■ Work task: Stop after the line containing "Ca atoms on": print each line exactly from the first line of the listing up to that point.

■ Raw data:
▼

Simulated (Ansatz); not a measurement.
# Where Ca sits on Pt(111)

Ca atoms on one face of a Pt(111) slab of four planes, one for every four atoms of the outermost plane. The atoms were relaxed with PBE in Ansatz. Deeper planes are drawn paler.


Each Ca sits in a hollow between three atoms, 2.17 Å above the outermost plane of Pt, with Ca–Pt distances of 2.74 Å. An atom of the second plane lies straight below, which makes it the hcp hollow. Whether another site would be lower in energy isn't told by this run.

▲

■ Written solution:
Simulated (Ansatz); not a measurement.
# Where Ca sits on Pt(111)

Ca atoms on one face of a Pt(111) slab of four planes, one for every four atoms of the outermost plane. The atoms were relaxed with PBE in Ansatz. Deeper planes are drawn paler.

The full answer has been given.